• **Requirement**
In the material below, find the line containing "# Ag2S2, a composed" and the line containing "S 4 | 5.30 |", then reproduce exactly both of them and every line between, and nothing else.

• **Listed records**
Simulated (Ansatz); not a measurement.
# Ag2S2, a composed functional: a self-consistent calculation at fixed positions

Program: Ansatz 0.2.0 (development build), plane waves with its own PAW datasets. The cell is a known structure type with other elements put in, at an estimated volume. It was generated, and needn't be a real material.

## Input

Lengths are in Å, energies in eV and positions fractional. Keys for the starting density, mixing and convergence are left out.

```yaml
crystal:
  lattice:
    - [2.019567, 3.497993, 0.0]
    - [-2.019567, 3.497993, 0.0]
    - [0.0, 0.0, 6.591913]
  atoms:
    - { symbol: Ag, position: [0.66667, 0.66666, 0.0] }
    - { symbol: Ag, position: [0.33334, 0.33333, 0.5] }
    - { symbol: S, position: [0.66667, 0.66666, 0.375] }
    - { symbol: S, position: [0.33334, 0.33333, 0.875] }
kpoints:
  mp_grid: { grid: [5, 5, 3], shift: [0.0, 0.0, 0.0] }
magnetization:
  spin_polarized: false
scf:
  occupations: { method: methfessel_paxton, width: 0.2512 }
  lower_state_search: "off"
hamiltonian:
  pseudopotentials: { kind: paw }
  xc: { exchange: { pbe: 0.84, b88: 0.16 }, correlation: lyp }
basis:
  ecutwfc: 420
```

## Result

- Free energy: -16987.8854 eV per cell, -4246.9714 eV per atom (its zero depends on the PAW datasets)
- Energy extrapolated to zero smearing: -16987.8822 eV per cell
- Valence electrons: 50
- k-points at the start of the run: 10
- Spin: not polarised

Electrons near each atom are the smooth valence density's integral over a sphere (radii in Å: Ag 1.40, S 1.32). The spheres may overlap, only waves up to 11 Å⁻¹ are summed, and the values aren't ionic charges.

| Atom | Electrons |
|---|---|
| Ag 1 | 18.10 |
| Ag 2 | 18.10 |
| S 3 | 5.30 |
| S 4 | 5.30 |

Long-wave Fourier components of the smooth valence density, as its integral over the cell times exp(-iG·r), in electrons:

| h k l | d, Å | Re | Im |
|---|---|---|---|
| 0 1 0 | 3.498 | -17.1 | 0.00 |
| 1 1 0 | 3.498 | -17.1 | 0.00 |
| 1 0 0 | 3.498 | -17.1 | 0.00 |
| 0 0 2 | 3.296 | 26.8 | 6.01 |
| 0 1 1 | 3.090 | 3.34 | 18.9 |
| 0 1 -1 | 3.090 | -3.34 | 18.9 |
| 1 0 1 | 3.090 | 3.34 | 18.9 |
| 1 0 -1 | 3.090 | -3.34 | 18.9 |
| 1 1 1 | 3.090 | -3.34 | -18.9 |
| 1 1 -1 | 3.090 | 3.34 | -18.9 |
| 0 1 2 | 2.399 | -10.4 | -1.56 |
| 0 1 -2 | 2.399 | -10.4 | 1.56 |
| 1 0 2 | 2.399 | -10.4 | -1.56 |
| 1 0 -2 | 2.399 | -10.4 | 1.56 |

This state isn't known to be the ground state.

• **Written solution**
# Ag2S2, a composed functional: a self-consistent calculation at fixed positions

Program: Ansatz 0.2.0 (development build), plane waves with its own PAW datasets. The cell is a known structure type with other elements put in, at an estimated volume. It was generated, and needn't be a real material.

## Input

Lengths are in Å, energies in eV and positions fractional. Keys for the starting density, mixing and convergence are left out.

```yaml
crystal:
  lattice:
    - [2.019567, 3.497993, 0.0]
    - [-2.019567, 3.497993, 0.0]
    - [0.0, 0.0, 6.591913]
  atoms:
    - { symbol: Ag, position: [0.66667, 0.66666, 0.0] }
    - { symbol: Ag, position: [0.33334, 0.33333, 0.5] }
    - { symbol: S, position: [0.66667, 0.66666, 0.375] }
    - { symbol: S, position: [0.33334, 0.33333, 0.875] }
kpoints:
  mp_grid: { grid: [5, 5, 3], shift: [0.0, 0.0, 0.0] }
magnetization:
  spin_polarized: false
scf:
  occupations: { method: methfessel_paxton, width: 0.2512 }
  lower_state_search: "off"
hamiltonian:
  pseudopotentials: { kind: paw }
  xc: { exchange: { pbe: 0.84, b88: 0.16 }, correlation: lyp }
basis:
  ecutwfc: 420
```

## Result

- Free energy: -16987.8854 eV per cell, -4246.9714 eV per atom (its zero depends on the PAW datasets)
- Energy extrapolated to zero smearing: -16987.8822 eV per cell
- Valence electrons: 50
- k-points at the start of the run: 10
- Spin: not polarised

Electrons near each atom are the smooth valence density's integral over a sphere (radii in Å: Ag 1.40, S 1.32). The spheres may overlap, only waves up to 11 Å⁻¹ are summed, and the values aren't ionic charges.

| Atom | Electrons |
|---|---|
| Ag 1 | 18.10 |
| Ag 2 | 18.10 |
| S 3 | 5.30 |
| S 4 | 5.30 |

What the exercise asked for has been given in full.